# # #

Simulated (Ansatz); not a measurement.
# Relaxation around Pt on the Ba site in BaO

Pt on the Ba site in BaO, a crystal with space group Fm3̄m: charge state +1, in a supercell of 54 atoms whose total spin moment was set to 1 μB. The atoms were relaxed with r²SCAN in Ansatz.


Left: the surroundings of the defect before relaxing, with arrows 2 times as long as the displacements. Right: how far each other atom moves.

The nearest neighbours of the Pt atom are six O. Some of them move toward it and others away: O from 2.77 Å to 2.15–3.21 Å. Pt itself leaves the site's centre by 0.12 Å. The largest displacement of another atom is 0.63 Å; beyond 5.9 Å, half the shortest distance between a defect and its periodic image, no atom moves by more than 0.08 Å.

# # #

| Work item |
In full and without error, retype the entries above.

| Task result |
Simulated (Ansatz); not a measurement.
# Relaxation around Pt on the Ba site in BaO

Pt on the Ba site in BaO, a crystal with space group Fm3̄m: charge state +1, in a supercell of 54 atoms whose total spin moment was set to 1 μB. The atoms were relaxed with r²SCAN in Ansatz.


Left: the surroundings of the defect before relaxing, with arrows 2 times as long as the displacements. Right: how far each other atom moves.

The nearest neighbours of the Pt atom are six O. Some of them move toward it and others away: O from 2.77 Å to 2.15–3.21 Å. Pt itself leaves the site's centre by 0.12 Å. The largest displacement of another atom is 0.63 Å; beyond 5.9 Å, half the shortest distance between a defect and its periodic image, no atom moves by more than 0.08 Å.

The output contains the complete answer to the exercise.